Recorded data>
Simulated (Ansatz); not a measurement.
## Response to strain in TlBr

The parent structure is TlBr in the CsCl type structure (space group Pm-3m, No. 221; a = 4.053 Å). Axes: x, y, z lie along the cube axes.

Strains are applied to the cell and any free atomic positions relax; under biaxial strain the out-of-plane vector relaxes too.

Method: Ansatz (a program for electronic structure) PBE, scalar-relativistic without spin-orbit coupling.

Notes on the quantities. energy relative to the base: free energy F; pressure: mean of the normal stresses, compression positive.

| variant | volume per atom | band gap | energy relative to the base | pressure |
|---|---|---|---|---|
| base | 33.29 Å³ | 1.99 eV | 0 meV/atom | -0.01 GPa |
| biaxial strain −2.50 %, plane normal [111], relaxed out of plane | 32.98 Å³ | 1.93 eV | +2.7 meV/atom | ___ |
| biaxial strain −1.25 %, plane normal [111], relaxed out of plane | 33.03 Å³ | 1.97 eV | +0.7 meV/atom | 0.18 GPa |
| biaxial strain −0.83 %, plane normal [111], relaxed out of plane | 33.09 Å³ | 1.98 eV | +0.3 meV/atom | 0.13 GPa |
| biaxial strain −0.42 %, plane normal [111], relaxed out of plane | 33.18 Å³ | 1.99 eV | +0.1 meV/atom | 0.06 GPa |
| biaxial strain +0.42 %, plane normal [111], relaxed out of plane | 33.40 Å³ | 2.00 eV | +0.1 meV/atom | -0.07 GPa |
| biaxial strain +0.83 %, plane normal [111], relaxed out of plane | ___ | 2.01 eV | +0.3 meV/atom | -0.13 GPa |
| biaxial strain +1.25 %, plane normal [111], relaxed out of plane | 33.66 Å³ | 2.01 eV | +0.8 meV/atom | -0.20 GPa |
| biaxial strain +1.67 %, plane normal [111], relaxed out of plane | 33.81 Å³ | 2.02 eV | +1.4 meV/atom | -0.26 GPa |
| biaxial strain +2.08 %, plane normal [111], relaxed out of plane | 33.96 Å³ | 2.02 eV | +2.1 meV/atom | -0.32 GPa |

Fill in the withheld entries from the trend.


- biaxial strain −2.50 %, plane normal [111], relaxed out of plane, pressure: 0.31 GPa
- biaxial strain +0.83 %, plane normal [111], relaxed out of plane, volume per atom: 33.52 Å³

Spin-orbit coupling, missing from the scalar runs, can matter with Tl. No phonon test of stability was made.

Exercise> Your job is to print exactly the lines that run from the top of the entries through the line with "Strains are applied", and no others.

Solution>
Simulated (Ansatz); not a measurement.
## Response to strain in TlBr

The parent structure is TlBr in the CsCl type structure (space group Pm-3m, No. 221; a = 4.053 Å). Axes: x, y, z lie along the cube axes.

Strains are applied to the cell and any free atomic positions relax; under biaxial strain the out-of-plane vector relaxes too.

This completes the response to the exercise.